Exercise: Write the data out verbatim.

Study material START
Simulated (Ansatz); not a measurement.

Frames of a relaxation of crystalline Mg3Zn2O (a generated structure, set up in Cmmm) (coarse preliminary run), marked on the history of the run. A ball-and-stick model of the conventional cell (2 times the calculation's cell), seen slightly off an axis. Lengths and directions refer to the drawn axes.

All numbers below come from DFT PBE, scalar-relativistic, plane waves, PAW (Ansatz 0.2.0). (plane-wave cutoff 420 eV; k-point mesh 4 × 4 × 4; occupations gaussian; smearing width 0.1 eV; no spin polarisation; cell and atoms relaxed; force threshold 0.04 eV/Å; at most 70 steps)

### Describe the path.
Study material END

Exercise answer:
Simulated (Ansatz); not a measurement.

Frames of a relaxation of crystalline Mg3Zn2O (a generated structure, set up in Cmmm) (coarse preliminary run), marked on the history of the run. A ball-and-stick model of the conventional cell (2 times the calculation's cell), seen slightly off an axis. Lengths and directions refer to the drawn axes.

All numbers below come from DFT PBE, scalar-relativistic, plane waves, PAW (Ansatz 0.2.0). (plane-wave cutoff 420 eV; k-point mesh 4 × 4 × 4; occupations gaussian; smearing width 0.1 eV; no spin polarisation; cell and atoms relaxed; force threshold 0.04 eV/Å; at most 70 steps)

### Describe the path.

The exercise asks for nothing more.